*Required action:*
What is needed is an exact copy of all the entries.

_____
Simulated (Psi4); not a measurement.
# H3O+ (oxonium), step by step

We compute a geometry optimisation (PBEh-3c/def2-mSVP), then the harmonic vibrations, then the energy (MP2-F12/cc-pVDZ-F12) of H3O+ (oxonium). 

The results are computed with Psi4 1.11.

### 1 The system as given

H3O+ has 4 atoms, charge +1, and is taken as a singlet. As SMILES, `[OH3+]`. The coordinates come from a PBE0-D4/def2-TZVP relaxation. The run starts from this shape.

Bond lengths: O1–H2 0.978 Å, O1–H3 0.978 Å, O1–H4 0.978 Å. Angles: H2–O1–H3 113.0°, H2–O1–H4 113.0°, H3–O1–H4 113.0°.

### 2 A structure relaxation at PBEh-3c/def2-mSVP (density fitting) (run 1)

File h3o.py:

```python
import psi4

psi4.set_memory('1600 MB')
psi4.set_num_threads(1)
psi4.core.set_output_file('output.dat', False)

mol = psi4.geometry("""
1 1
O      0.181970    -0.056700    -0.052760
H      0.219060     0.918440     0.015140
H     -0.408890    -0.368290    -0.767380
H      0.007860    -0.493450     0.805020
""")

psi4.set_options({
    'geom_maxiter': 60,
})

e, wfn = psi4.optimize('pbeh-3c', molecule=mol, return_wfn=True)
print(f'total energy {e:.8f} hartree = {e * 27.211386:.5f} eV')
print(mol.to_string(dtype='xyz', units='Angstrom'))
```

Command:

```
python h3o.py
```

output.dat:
_____

*Task answer:*
Simulated (Psi4); not a measurement.
# H3O+ (oxonium), step by step

We compute a geometry optimisation (PBEh-3c/def2-mSVP), then the harmonic vibrations, then the energy (MP2-F12/cc-pVDZ-F12) of H3O+ (oxonium). 

The results are computed with Psi4 1.11.

### 1 The system as given

H3O+ has 4 atoms, charge +1, and is taken as a singlet. As SMILES, `[OH3+]`. The coordinates come from a PBE0-D4/def2-TZVP relaxation. The run starts from this shape.

Bond lengths: O1–H2 0.978 Å, O1–H3 0.978 Å, O1–H4 0.978 Å. Angles: H2–O1–H3 113.0°, H2–O1–H4 113.0°, H3–O1–H4 113.0°.

### 2 A structure relaxation at PBEh-3c/def2-mSVP (density fitting) (run 1)

File h3o.py:

```python
import psi4

psi4.set_memory('1600 MB')
psi4.set_num_threads(1)
psi4.core.set_output_file('output.dat', False)

mol = psi4.geometry("""
1 1
O      0.181970    -0.056700    -0.052760
H      0.219060     0.918440     0.015140
H     -0.408890    -0.368290    -0.767380
H      0.007860    -0.493450     0.805020
""")

psi4.set_options({
    'geom_maxiter': 60,
})

e, wfn = psi4.optimize('pbeh-3c', molecule=mol, return_wfn=True)
print(f'total energy {e:.8f} hartree = {e * 27.211386:.5f} eV')
print(mol.to_string(dtype='xyz', units='Angstrom'))
```

Command:

```
python h3o.py
```

output.dat:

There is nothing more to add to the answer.